Exercise>
Make a word-for-word copy of the entries below from their first line through the line with "1.807e-04 | 0.367 | – |", and add nothing.

Data>
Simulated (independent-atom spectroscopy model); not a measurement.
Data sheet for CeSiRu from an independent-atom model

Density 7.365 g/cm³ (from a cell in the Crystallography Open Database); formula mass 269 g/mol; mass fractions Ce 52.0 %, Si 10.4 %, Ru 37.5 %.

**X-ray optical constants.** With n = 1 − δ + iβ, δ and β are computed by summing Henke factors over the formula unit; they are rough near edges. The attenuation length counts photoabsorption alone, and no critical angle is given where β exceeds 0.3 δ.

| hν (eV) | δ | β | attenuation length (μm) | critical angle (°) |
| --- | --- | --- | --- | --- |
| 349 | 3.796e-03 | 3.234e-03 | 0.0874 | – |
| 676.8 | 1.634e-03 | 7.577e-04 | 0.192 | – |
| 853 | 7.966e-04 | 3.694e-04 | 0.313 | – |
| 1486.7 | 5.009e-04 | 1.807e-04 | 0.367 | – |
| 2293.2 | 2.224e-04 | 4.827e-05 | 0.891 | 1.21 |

Task output>
Simulated (independent-atom spectroscopy model); not a measurement.
Data sheet for CeSiRu from an independent-atom model

Density 7.365 g/cm³ (from a cell in the Crystallography Open Database); formula mass 269 g/mol; mass fractions Ce 52.0 %, Si 10.4 %, Ru 37.5 %.

**X-ray optical constants.** With n = 1 − δ + iβ, δ and β are computed by summing Henke factors over the formula unit; they are rough near edges. The attenuation length counts photoabsorption alone, and no critical angle is given where β exceeds 0.3 δ.

| hν (eV) | δ | β | attenuation length (μm) | critical angle (°) |
| --- | --- | --- | --- | --- |
| 349 | 3.796e-03 | 3.234e-03 | 0.0874 | – |
| 676.8 | 1.634e-03 | 7.577e-04 | 0.192 | – |
| 853 | 7.966e-04 | 3.694e-04 | 0.313 | – |
| 1486.7 | 5.009e-04 | 1.807e-04 | 0.367 | – |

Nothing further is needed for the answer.